** Material shown follows **

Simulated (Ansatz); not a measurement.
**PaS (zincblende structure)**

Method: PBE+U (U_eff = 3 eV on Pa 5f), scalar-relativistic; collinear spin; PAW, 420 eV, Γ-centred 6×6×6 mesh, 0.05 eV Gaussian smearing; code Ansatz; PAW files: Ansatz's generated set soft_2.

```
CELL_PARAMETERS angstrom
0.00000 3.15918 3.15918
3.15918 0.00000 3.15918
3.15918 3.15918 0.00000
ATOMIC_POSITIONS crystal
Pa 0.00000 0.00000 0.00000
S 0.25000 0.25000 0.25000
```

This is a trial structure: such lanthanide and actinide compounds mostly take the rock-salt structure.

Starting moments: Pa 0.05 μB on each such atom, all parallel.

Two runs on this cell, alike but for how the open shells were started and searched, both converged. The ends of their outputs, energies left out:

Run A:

** End of Material shown **

## Work task
Working from the material above, retype exactly the lines from the one with "Starting moments: Pa" through the one with "Two runs on", both included, and only those lines.

## Worked solution
Starting moments: Pa 0.05 μB on each such atom, all parallel.

Two runs on this cell, alike but for how the open shells were started and searched, both converged. The ends of their outputs, energies left out:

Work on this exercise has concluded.